**Assignment:** Print out every entry, keeping each line identical to the original.

:: Data shown ::
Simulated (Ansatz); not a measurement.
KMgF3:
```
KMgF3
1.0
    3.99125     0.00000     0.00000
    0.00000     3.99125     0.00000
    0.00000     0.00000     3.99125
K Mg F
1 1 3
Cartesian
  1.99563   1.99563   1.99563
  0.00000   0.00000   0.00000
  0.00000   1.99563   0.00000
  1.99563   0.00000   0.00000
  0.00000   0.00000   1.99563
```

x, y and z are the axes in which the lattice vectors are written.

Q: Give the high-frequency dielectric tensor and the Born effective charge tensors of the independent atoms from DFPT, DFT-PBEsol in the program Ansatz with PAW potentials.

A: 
:::

**Solution:**
Simulated (Ansatz); not a measurement.
KMgF3:
```
KMgF3
1.0
    3.99125     0.00000     0.00000
    0.00000     3.99125     0.00000
    0.00000     0.00000     3.99125
K Mg F
1 1 3
Cartesian
  1.99563   1.99563   1.99563
  0.00000   0.00000   0.00000
  0.00000   1.99563   0.00000
  1.99563   0.00000   0.00000
  0.00000   0.00000   1.99563
```

x, y and z are the axes in which the lattice vectors are written.

Q: Give the high-frequency dielectric tensor and the Born effective charge tensors of the independent atoms from DFPT, DFT-PBEsol in the program Ansatz with PAW potentials.

A: 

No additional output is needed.